• • • • • • •

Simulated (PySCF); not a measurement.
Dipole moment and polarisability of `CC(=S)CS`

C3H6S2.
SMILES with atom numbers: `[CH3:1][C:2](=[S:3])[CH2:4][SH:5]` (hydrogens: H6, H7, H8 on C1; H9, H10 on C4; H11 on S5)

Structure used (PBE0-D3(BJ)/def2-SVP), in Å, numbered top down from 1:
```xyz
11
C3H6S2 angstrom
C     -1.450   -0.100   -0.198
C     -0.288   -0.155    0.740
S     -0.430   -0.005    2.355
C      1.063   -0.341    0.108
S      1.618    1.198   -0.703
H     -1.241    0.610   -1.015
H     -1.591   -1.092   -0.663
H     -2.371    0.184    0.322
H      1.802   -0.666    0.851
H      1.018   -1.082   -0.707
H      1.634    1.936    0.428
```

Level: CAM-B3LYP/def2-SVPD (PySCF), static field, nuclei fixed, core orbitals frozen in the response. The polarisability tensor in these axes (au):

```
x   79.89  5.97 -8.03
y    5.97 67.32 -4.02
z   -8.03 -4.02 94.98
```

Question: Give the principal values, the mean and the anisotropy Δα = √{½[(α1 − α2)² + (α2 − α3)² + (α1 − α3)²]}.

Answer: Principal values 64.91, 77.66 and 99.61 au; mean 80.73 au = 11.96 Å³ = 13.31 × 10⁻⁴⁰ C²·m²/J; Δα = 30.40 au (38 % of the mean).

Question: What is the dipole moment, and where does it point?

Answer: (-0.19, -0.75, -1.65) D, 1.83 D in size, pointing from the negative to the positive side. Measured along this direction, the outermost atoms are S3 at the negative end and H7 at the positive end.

• • • • • • •

BRIEF: Would you quote everything above from the line containing "Question: Give the" down to the line containing "Question: What is"? Include both of those lines and nothing else.

YOUR SOLUTION:
Question: Give the principal values, the mean and the anisotropy Δα = √{½[(α1 − α2)² + (α2 − α3)² + (α1 − α3)²]}.

Answer: Principal values 64.91, 77.66 and 99.61 au; mean 80.73 au = 11.96 Å³ = 13.31 × 10⁻⁴⁰ C²·m²/J; Δα = 30.40 au (38 % of the mean).

Question: What is the dipole moment, and where does it point?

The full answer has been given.